Material provided:
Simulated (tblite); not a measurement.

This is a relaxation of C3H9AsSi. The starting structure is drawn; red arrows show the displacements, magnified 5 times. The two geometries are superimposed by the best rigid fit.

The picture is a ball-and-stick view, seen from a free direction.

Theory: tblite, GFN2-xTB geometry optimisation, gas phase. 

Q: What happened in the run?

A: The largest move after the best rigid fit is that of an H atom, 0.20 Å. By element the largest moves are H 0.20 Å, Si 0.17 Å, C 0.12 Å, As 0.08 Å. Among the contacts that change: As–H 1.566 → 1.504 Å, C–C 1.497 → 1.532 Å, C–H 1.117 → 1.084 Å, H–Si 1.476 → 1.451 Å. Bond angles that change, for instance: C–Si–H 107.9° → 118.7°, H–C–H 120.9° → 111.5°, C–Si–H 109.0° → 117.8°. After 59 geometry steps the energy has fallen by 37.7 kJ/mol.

Action item:
Reproduce the material above exactly, beginning at its first line and ending with the line that holds "Q: What happened in the run?". Include nothing else.

Your solution:
Simulated (tblite); not a measurement.

This is a relaxation of C3H9AsSi. The starting structure is drawn; red arrows show the displacements, magnified 5 times. The two geometries are superimposed by the best rigid fit.

The picture is a ball-and-stick view, seen from a free direction.

Theory: tblite, GFN2-xTB geometry optimisation, gas phase. 

Q: What happened in the run?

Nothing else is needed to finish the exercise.